» Action item: In your reply, reproduce the lines from the first one below to the line containing "A SIESTA input", inclusive, exactly as they stand.

>>
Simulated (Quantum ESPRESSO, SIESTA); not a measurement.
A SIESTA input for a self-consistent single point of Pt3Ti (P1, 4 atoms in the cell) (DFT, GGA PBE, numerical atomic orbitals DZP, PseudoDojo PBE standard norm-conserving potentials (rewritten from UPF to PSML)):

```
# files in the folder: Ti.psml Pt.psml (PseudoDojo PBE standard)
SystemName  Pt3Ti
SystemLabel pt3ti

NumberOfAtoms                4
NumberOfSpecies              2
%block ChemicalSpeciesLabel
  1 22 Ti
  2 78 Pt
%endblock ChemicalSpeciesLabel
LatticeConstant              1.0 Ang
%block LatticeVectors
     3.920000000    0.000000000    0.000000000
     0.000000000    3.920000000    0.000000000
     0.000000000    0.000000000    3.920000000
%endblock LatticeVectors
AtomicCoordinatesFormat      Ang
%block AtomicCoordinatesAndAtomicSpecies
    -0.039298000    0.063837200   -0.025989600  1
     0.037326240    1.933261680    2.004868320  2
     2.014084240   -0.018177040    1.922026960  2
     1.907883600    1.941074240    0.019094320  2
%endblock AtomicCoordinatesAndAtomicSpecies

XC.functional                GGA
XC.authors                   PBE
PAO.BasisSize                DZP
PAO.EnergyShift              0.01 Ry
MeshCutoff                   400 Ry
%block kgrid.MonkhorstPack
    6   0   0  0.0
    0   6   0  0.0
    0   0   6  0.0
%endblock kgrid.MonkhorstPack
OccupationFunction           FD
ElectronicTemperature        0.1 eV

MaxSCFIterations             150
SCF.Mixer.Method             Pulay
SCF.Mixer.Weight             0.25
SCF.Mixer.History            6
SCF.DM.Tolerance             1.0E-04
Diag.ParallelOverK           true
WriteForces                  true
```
<<

» Answer section:
Simulated (Quantum ESPRESSO, SIESTA); not a measurement.
A SIESTA input for a self-consistent single point of Pt3Ti (P1, 4 atoms in the cell) (DFT, GGA PBE, numerical atomic orbitals DZP, PseudoDojo PBE standard norm-conserving potentials (rewritten from UPF to PSML)):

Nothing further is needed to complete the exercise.